Retype each record exactly.

• RECORD EXCERPTS:
=-=-=-=-=
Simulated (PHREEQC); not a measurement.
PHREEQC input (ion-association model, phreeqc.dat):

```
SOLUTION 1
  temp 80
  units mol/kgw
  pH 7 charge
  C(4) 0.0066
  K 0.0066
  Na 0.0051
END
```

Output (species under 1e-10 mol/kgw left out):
=-=-=-=-=

• ANSWER SECTION:
Simulated (PHREEQC); not a measurement.
PHREEQC input (ion-association model, phreeqc.dat):

```
SOLUTION 1
  temp 80
  units mol/kgw
  pH 7 charge
  C(4) 0.0066
  K 0.0066
  Na 0.0051
END
```

Output (species under 1e-10 mol/kgw left out):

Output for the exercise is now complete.